> WORK REQUEST
Every line from the first in the listing below to the line containing "Attenuation lengths: 2.27" is to be repeated exactly, and no line past it.

*** EXTRACTED RECORDS ***
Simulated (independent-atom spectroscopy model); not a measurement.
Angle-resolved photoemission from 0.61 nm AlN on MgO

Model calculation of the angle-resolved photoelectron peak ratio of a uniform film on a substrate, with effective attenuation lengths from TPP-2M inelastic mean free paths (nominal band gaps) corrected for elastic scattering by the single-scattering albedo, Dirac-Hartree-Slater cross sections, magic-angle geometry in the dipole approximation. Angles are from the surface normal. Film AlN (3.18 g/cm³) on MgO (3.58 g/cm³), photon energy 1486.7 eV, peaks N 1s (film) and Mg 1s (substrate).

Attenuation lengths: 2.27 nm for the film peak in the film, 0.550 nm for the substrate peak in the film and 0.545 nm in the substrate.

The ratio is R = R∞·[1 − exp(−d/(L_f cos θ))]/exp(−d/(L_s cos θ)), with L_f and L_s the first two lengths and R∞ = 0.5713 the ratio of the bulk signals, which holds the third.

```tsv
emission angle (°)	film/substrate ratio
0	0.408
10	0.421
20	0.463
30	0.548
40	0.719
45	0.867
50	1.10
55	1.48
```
*** End of EXTRACTED RECORDS ***

> YOUR RESPONSE
Simulated (independent-atom spectroscopy model); not a measurement.
Angle-resolved photoemission from 0.61 nm AlN on MgO

Model calculation of the angle-resolved photoelectron peak ratio of a uniform film on a substrate, with effective attenuation lengths from TPP-2M inelastic mean free paths (nominal band gaps) corrected for elastic scattering by the single-scattering albedo, Dirac-Hartree-Slater cross sections, magic-angle geometry in the dipole approximation. Angles are from the surface normal. Film AlN (3.18 g/cm³) on MgO (3.58 g/cm³), photon energy 1486.7 eV, peaks N 1s (film) and Mg 1s (substrate).

Attenuation lengths: 2.27 nm for the film peak in the film, 0.550 nm for the substrate peak in the film and 0.545 nm in the substrate.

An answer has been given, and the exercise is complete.